§ WORK TASK: Up to and including the line with "The largest force", please set down the entries below exactly, starting from the first line.

§ RAW DATA:
┏━━

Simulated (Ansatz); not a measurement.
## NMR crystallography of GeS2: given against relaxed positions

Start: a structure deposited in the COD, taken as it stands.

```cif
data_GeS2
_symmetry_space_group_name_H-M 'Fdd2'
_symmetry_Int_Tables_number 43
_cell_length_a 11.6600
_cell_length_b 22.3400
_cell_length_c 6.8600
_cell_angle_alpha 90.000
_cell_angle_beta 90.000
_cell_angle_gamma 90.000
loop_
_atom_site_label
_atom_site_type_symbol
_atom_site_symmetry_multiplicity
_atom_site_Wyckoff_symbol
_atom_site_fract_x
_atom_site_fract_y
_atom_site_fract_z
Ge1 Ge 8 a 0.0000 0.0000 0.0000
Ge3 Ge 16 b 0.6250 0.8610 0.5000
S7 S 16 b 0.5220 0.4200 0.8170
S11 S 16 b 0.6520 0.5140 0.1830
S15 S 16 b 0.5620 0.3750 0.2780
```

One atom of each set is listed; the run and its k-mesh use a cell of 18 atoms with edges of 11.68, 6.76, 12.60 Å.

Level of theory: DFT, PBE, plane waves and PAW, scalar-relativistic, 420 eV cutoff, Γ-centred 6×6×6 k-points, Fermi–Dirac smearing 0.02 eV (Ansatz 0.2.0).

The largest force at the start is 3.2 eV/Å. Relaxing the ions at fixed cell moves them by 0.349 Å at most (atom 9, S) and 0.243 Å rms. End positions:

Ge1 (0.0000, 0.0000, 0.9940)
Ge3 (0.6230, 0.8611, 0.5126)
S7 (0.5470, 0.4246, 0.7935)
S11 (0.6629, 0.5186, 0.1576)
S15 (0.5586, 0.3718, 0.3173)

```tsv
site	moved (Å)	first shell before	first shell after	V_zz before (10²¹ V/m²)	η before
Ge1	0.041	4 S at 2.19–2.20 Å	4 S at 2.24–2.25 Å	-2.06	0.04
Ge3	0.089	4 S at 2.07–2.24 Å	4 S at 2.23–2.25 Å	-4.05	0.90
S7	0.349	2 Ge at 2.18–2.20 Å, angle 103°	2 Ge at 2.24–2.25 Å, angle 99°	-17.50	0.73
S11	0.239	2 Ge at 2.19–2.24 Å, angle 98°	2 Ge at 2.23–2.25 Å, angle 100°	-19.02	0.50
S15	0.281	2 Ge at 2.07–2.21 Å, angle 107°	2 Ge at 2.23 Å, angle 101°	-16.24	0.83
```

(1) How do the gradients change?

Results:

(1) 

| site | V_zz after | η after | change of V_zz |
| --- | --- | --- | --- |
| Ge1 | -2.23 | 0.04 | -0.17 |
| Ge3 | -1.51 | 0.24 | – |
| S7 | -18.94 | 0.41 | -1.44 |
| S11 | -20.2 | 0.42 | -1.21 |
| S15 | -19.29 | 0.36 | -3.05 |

┗━━

§ EXERCISE RESULT:
Simulated (Ansatz); not a measurement.
## NMR crystallography of GeS2: given against relaxed positions

Start: a structure deposited in the COD, taken as it stands.

```cif
data_GeS2
_symmetry_space_group_name_H-M 'Fdd2'
_symmetry_Int_Tables_number 43
_cell_length_a 11.6600
_cell_length_b 22.3400
_cell_length_c 6.8600
_cell_angle_alpha 90.000
_cell_angle_beta 90.000
_cell_angle_gamma 90.000
loop_
_atom_site_label
_atom_site_type_symbol
_atom_site_symmetry_multiplicity
_atom_site_Wyckoff_symbol
_atom_site_fract_x
_atom_site_fract_y
_atom_site_fract_z
Ge1 Ge 8 a 0.0000 0.0000 0.0000
Ge3 Ge 16 b 0.6250 0.8610 0.5000
S7 S 16 b 0.5220 0.4200 0.8170
S11 S 16 b 0.6520 0.5140 0.1830
S15 S 16 b 0.5620 0.3750 0.2780
```

One atom of each set is listed; the run and its k-mesh use a cell of 18 atoms with edges of 11.68, 6.76, 12.60 Å.

Level of theory: DFT, PBE, plane waves and PAW, scalar-relativistic, 420 eV cutoff, Γ-centred 6×6×6 k-points, Fermi–Dirac smearing 0.02 eV (Ansatz 0.2.0).

The largest force at the start is 3.2 eV/Å. Relaxing the ions at fixed cell moves them by 0.349 Å at most (atom 9, S) and 0.243 Å rms. End positions:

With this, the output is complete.